* * * * * * * * *

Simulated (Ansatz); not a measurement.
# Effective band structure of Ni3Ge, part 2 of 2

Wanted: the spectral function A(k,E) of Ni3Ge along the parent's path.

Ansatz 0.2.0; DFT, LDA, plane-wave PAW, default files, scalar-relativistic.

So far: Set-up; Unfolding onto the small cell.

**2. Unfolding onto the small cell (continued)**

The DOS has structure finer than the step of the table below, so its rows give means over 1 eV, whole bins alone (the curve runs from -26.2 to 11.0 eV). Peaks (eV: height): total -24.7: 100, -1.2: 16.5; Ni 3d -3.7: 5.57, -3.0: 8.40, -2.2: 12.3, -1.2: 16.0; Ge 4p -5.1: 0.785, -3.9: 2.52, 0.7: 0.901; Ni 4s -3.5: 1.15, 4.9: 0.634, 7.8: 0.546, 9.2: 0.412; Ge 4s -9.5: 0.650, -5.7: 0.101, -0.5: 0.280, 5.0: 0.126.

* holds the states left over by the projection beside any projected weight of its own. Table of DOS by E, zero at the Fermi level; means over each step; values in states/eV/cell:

* * * * * * * * *

## Work item
Using the entries above, quote each line verbatim from the first through the line that contains "The DOS has".

## Written answer
Simulated (Ansatz); not a measurement.
# Effective band structure of Ni3Ge, part 2 of 2

Wanted: the spectral function A(k,E) of Ni3Ge along the parent's path.

Ansatz 0.2.0; DFT, LDA, plane-wave PAW, default files, scalar-relativistic.

So far: Set-up; Unfolding onto the small cell.

**2. Unfolding onto the small cell (continued)**

The DOS has structure finer than the step of the table below, so its rows give means over 1 eV, whole bins alone (the curve runs from -26.2 to 11.0 eV). Peaks (eV: height): total -24.7: 100, -1.2: 16.5; Ni 3d -3.7: 5.57, -3.0: 8.40, -2.2: 12.3, -1.2: 16.0; Ge 4p -5.1: 0.785, -3.9: 2.52, 0.7: 0.901; Ni 4s -3.5: 1.15, 4.9: 0.634, 7.8: 0.546, 9.2: 0.412; Ge 4s -9.5: 0.650, -5.7: 0.101, -0.5: 0.280, 5.0: 0.126.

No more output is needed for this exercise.